### THE DATA

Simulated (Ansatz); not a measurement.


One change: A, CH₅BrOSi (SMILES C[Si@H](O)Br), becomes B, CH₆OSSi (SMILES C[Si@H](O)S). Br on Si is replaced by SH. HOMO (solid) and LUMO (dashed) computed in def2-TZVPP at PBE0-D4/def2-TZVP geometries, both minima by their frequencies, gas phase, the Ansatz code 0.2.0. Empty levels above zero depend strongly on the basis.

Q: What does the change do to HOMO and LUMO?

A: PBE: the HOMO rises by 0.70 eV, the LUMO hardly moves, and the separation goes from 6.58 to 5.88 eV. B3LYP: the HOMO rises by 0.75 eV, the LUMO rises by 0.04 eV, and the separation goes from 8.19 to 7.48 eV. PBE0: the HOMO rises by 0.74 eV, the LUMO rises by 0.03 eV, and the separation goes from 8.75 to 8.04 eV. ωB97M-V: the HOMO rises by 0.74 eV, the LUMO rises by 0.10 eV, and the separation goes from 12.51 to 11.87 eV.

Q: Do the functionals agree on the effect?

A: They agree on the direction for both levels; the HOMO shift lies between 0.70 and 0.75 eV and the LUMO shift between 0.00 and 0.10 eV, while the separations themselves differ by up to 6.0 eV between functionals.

######

→ **WORK TASK**
Set the material down exactly as written, starting at its first line. The line containing "Q: Do the functionals agree on the effect?" is the last one to include.

→ **TASK SOLUTION**
Simulated (Ansatz); not a measurement.


One change: A, CH₅BrOSi (SMILES C[Si@H](O)Br), becomes B, CH₆OSSi (SMILES C[Si@H](O)S). Br on Si is replaced by SH. HOMO (solid) and LUMO (dashed) computed in def2-TZVPP at PBE0-D4/def2-TZVP geometries, both minima by their frequencies, gas phase, the Ansatz code 0.2.0. Empty levels above zero depend strongly on the basis.

Q: What does the change do to HOMO and LUMO?

A: PBE: the HOMO rises by 0.70 eV, the LUMO hardly moves, and the separation goes from 6.58 to 5.88 eV. B3LYP: the HOMO rises by 0.75 eV, the LUMO rises by 0.04 eV, and the separation goes from 8.19 to 7.48 eV. PBE0: the HOMO rises by 0.74 eV, the LUMO rises by 0.03 eV, and the separation goes from 8.75 to 8.04 eV. ωB97M-V: the HOMO rises by 0.74 eV, the LUMO rises by 0.10 eV, and the separation goes from 12.51 to 11.87 eV.

Q: Do the functionals agree on the effect?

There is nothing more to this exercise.